Please output the data below exactly as given, starting at its first line and stopping after the line that contains "This step: DFT, LDA, plane waves, PAW.".

[[ EXCERPTED RECORDS open ]]
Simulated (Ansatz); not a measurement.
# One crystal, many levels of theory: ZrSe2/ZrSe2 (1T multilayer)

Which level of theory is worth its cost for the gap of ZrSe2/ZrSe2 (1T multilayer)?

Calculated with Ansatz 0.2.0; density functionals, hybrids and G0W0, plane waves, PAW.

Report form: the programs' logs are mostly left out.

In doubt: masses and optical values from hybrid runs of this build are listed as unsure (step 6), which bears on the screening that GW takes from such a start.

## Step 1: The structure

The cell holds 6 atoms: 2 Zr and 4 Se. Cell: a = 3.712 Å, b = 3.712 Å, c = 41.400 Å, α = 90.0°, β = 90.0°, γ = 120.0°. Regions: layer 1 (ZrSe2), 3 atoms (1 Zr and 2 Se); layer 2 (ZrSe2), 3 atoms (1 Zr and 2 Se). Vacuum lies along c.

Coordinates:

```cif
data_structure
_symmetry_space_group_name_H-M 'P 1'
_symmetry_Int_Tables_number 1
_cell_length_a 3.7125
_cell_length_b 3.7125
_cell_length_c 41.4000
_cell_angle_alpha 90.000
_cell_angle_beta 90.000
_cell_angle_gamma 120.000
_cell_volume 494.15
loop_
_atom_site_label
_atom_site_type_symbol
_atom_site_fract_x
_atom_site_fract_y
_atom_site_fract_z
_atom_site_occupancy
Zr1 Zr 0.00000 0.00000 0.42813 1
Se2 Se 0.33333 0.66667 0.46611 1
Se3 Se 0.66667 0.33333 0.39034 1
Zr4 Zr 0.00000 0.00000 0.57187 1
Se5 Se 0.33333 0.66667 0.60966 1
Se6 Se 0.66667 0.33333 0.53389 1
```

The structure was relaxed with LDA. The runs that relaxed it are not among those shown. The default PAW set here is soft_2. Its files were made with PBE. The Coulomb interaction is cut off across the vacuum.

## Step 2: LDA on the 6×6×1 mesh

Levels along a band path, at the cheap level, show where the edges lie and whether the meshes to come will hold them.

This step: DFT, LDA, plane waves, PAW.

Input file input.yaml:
[[ EXCERPTED RECORDS closed ]]

:: TASK RESPONSE ::
Simulated (Ansatz); not a measurement.
# One crystal, many levels of theory: ZrSe2/ZrSe2 (1T multilayer)

Which level of theory is worth its cost for the gap of ZrSe2/ZrSe2 (1T multilayer)?

Calculated with Ansatz 0.2.0; density functionals, hybrids and G0W0, plane waves, PAW.

Report form: the programs' logs are mostly left out.

In doubt: masses and optical values from hybrid runs of this build are listed as unsure (step 6), which bears on the screening that GW takes from such a start.

## Step 1: The structure

The cell holds 6 atoms: 2 Zr and 4 Se. Cell: a = 3.712 Å, b = 3.712 Å, c = 41.400 Å, α = 90.0°, β = 90.0°, γ = 120.0°. Regions: layer 1 (ZrSe2), 3 atoms (1 Zr and 2 Se); layer 2 (ZrSe2), 3 atoms (1 Zr and 2 Se). Vacuum lies along c.

Coordinates:

```cif
data_structure
_symmetry_space_group_name_H-M 'P 1'
_symmetry_Int_Tables_number 1
_cell_length_a 3.7125
_cell_length_b 3.7125
_cell_length_c 41.4000
_cell_angle_alpha 90.000
_cell_angle_beta 90.000
_cell_angle_gamma 120.000
_cell_volume 494.15
loop_
_atom_site_label
_atom_site_type_symbol
_atom_site_fract_x
_atom_site_fract_y
_atom_site_fract_z
_atom_site_occupancy
Zr1 Zr 0.00000 0.00000 0.42813 1
Se2 Se 0.33333 0.66667 0.46611 1
Se3 Se 0.66667 0.33333 0.39034 1
Zr4 Zr 0.00000 0.00000 0.57187 1
Se5 Se 0.33333 0.66667 0.60966 1
Se6 Se 0.66667 0.33333 0.53389 1
```

The structure was relaxed with LDA. The runs that relaxed it are not among those shown. The default PAW set here is soft_2. Its files were made with PBE. The Coulomb interaction is cut off across the vacuum.

## Step 2: LDA on the 6×6×1 mesh

Levels along a band path, at the cheap level, show where the edges lie and whether the meshes to come will hold them.

This step: DFT, LDA, plane waves, PAW.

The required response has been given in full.